GIVEN ENTRIES:
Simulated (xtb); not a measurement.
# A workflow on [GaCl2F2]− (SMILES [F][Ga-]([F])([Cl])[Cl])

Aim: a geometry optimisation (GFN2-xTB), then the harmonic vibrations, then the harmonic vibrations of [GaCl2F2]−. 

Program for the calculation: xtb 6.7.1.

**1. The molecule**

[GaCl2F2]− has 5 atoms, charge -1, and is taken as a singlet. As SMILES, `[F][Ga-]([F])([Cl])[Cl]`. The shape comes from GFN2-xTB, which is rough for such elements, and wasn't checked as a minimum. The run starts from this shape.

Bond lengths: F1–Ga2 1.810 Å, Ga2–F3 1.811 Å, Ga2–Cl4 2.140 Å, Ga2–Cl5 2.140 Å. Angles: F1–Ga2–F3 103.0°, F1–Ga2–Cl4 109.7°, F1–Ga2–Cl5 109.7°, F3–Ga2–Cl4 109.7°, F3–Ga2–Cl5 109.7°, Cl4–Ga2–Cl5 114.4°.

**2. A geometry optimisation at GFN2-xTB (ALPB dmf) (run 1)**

WORK ITEM: With nothing left out, transcribe the records above exactly.

EXERCISE OUTPUT:
Simulated (xtb); not a measurement.
# A workflow on [GaCl2F2]− (SMILES [F][Ga-]([F])([Cl])[Cl])

Aim: a geometry optimisation (GFN2-xTB), then the harmonic vibrations, then the harmonic vibrations of [GaCl2F2]−. 

Program for the calculation: xtb 6.7.1.

**1. The molecule**

[GaCl2F2]− has 5 atoms, charge -1, and is taken as a singlet. As SMILES, `[F][Ga-]([F])([Cl])[Cl]`. The shape comes from GFN2-xTB, which is rough for such elements, and wasn't checked as a minimum. The run starts from this shape.

Bond lengths: F1–Ga2 1.810 Å, Ga2–F3 1.811 Å, Ga2–Cl4 2.140 Å, Ga2–Cl5 2.140 Å. Angles: F1–Ga2–F3 103.0°, F1–Ga2–Cl4 109.7°, F1–Ga2–Cl5 109.7°, F3–Ga2–Cl4 109.7°, F3–Ga2–Cl5 109.7°, Cl4–Ga2–Cl5 114.4°.

**2. A geometry optimisation at GFN2-xTB (ALPB dmf) (run 1)**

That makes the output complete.